Extracted material: Begin

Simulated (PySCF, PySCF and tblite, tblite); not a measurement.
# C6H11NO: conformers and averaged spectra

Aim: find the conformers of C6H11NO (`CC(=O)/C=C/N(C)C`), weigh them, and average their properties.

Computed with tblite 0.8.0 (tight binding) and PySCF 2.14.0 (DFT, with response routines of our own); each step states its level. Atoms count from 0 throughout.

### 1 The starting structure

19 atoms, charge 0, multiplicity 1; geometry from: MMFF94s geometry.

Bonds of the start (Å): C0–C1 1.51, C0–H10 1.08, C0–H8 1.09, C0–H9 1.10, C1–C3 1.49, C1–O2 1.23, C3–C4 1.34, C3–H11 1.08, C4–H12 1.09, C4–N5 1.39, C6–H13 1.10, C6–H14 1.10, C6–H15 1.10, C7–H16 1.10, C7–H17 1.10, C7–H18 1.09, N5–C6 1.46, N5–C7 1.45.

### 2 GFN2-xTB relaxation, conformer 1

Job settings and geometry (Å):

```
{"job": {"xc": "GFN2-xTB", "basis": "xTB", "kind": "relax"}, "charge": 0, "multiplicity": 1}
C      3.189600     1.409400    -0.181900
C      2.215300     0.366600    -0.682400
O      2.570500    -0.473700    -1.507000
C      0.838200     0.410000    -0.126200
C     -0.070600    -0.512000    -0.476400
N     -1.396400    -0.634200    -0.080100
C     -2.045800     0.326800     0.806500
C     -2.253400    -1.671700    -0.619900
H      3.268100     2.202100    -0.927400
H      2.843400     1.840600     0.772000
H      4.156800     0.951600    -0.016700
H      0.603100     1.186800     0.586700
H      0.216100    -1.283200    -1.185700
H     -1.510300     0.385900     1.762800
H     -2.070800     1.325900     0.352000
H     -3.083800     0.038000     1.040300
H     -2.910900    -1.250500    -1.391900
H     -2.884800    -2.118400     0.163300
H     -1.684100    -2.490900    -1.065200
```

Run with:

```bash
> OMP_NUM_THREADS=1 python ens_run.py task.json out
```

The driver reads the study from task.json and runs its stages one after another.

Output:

Extracted material: End

• **Work task**
Copy, please, every line from the start of the entries down to the line that holds "Aim: find the", with both of those lines included and no others.

• **Written answer**
Simulated (PySCF, PySCF and tblite, tblite); not a measurement.
# C6H11NO: conformers and averaged spectra

Aim: find the conformers of C6H11NO (`CC(=O)/C=C/N(C)C`), weigh them, and average their properties.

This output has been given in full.